◆ **GIVEN INFORMATION**
-- Opening Marker --
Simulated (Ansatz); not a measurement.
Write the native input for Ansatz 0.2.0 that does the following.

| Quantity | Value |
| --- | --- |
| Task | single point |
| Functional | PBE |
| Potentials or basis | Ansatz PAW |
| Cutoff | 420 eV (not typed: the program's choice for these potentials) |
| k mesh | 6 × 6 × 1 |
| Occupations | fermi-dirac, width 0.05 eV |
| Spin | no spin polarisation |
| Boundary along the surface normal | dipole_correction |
-- Closing Marker --

◆ **WORK REQUEST**
Every record above should be copied exactly.

◆ **ANSWER BOX**
Simulated (Ansatz); not a measurement.
Write the native input for Ansatz 0.2.0 that does the following.

| Quantity | Value |
| --- | --- |
| Task | single point |
| Functional | PBE |
| Potentials or basis | Ansatz PAW |
| Cutoff | 420 eV (not typed: the program's choice for these potentials) |
| k mesh | 6 × 6 × 1 |
| Occupations | fermi-dirac, width 0.05 eV |
| Spin | no spin polarisation |
| Boundary along the surface normal | dipole_correction |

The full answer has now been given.